▶ _BRIEF_: Your answer must match the data word for word.

--- RECORDS PROVIDED Enclosed Below ---

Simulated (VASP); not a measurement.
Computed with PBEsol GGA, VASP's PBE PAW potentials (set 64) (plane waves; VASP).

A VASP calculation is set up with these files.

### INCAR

--- End of Enclosed RECORDS PROVIDED ---

▶ _EXERCISE OUTPUT_:
Simulated (VASP); not a measurement.
Computed with PBEsol GGA, VASP's PBE PAW potentials (set 64) (plane waves; VASP).

A VASP calculation is set up with these files.

### INCAR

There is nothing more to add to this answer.